**ASSIGNED TASK**
Which lines run from the start of the data below to the line containing "The reference is"? Set them down exactly, with none added.

**SUPPLIED MATERIAL**

• • • •

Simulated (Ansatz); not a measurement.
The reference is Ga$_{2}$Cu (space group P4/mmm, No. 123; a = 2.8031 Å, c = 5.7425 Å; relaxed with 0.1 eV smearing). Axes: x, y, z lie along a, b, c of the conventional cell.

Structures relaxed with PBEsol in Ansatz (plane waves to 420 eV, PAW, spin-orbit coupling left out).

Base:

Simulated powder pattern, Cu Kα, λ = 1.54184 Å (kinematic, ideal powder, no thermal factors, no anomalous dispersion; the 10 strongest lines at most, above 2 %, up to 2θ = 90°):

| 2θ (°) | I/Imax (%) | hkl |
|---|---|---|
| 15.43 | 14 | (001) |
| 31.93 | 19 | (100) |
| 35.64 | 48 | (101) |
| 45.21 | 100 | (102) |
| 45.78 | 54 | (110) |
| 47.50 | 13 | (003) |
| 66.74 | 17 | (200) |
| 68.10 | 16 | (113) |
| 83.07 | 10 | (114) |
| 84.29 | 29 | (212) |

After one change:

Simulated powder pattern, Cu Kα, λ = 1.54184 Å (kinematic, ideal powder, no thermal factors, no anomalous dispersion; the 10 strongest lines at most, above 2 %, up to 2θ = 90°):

• • • •

**ANSWER SPACE**
Simulated (Ansatz); not a measurement.
The reference is Ga$_{2}$Cu (space group P4/mmm, No. 123; a = 2.8031 Å, c = 5.7425 Å; relaxed with 0.1 eV smearing). Axes: x, y, z lie along a, b, c of the conventional cell.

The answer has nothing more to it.